----------

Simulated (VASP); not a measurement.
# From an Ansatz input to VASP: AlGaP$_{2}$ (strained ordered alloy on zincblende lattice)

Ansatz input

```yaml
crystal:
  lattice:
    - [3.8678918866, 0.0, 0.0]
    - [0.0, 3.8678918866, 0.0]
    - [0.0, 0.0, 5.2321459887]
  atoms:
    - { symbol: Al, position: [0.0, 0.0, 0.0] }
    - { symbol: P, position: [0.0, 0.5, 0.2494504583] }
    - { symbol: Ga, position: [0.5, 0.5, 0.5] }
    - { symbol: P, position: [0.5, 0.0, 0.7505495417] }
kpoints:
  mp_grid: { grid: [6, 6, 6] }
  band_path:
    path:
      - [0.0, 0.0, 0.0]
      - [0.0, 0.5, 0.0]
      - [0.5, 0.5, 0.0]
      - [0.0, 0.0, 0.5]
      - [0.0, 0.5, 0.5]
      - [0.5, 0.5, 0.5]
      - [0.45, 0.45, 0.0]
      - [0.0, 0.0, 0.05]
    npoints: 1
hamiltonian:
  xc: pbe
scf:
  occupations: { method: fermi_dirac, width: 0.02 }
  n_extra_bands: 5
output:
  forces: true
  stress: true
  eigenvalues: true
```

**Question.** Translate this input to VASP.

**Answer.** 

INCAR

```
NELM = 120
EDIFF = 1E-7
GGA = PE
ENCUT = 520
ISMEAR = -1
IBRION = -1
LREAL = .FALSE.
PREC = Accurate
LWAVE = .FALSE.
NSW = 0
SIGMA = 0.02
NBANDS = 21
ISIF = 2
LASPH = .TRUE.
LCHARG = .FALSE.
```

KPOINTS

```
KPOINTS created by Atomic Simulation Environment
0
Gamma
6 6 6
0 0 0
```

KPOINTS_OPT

----------

▶ **Work request**:
Exactly as they stand, please print the lines from the first line of the records above down to the line that includes "input to VASP.", both of those included and no others.

▶ **Response**:
Simulated (VASP); not a measurement.
# From an Ansatz input to VASP: AlGaP$_{2}$ (strained ordered alloy on zincblende lattice)

Ansatz input

```yaml
crystal:
  lattice:
    - [3.8678918866, 0.0, 0.0]
    - [0.0, 3.8678918866, 0.0]
    - [0.0, 0.0, 5.2321459887]
  atoms:
    - { symbol: Al, position: [0.0, 0.0, 0.0] }
    - { symbol: P, position: [0.0, 0.5, 0.2494504583] }
    - { symbol: Ga, position: [0.5, 0.5, 0.5] }
    - { symbol: P, position: [0.5, 0.0, 0.7505495417] }
kpoints:
  mp_grid: { grid: [6, 6, 6] }
  band_path:
    path:
      - [0.0, 0.0, 0.0]
      - [0.0, 0.5, 0.0]
      - [0.5, 0.5, 0.0]
      - [0.0, 0.0, 0.5]
      - [0.0, 0.5, 0.5]
      - [0.5, 0.5, 0.5]
      - [0.45, 0.45, 0.0]
      - [0.0, 0.0, 0.05]
    npoints: 1
hamiltonian:
  xc: pbe
scf:
  occupations: { method: fermi_dirac, width: 0.02 }
  n_extra_bands: 5
output:
  forces: true
  stress: true
  eigenvalues: true
```

**Question.** Translate this input to VASP.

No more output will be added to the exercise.